Assignment: These records need to be repeated exactly, every one of them.

Dataset entries:
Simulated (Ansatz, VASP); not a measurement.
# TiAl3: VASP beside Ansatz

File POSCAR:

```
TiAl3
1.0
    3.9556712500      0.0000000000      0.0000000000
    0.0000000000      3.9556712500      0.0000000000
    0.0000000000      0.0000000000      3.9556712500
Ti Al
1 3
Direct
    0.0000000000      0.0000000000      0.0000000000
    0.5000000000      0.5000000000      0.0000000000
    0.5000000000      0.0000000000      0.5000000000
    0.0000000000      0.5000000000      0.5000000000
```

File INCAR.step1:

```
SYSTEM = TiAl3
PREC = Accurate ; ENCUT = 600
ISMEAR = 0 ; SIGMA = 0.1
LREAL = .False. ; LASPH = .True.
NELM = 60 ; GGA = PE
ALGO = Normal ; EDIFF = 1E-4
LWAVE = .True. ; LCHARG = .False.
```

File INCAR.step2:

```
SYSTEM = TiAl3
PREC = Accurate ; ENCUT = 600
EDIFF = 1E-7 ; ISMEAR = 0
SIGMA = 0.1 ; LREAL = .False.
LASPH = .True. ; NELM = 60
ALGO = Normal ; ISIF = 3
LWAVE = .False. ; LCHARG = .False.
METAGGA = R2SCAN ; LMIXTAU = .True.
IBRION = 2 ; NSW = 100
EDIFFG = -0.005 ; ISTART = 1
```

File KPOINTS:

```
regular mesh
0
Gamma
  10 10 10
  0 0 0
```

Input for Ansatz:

Response area:
Simulated (Ansatz, VASP); not a measurement.
# TiAl3: VASP beside Ansatz

File POSCAR:

```
TiAl3
1.0
    3.9556712500      0.0000000000      0.0000000000
    0.0000000000      3.9556712500      0.0000000000
    0.0000000000      0.0000000000      3.9556712500
Ti Al
1 3
Direct
    0.0000000000      0.0000000000      0.0000000000
    0.5000000000      0.5000000000      0.0000000000
    0.5000000000      0.0000000000      0.5000000000
    0.0000000000      0.5000000000      0.5000000000
```

File INCAR.step1:

```
SYSTEM = TiAl3
PREC = Accurate ; ENCUT = 600
ISMEAR = 0 ; SIGMA = 0.1
LREAL = .False. ; LASPH = .True.
NELM = 60 ; GGA = PE
ALGO = Normal ; EDIFF = 1E-4
LWAVE = .True. ; LCHARG = .False.
```

File INCAR.step2:

```
SYSTEM = TiAl3
PREC = Accurate ; ENCUT = 600
EDIFF = 1E-7 ; ISMEAR = 0
SIGMA = 0.1 ; LREAL = .False.
LASPH = .True. ; NELM = 60
ALGO = Normal ; ISIF = 3
LWAVE = .False. ; LCHARG = .False.
METAGGA = R2SCAN ; LMIXTAU = .True.
IBRION = 2 ; NSW = 100
EDIFFG = -0.005 ; ISTART = 1
```

File KPOINTS:

```
regular mesh
0
Gamma
  10 10 10
  0 0 0
```

Input for Ansatz:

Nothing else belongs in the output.